- _Work item_:
Repeat the listing in full, exactly as it stands.

• • • • •

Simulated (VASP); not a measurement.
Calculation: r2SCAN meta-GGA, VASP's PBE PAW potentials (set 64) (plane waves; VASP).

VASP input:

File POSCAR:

• • • • •

- _Answer section_:
Simulated (VASP); not a measurement.
Calculation: r2SCAN meta-GGA, VASP's PBE PAW potentials (set 64) (plane waves; VASP).

VASP input:

File POSCAR:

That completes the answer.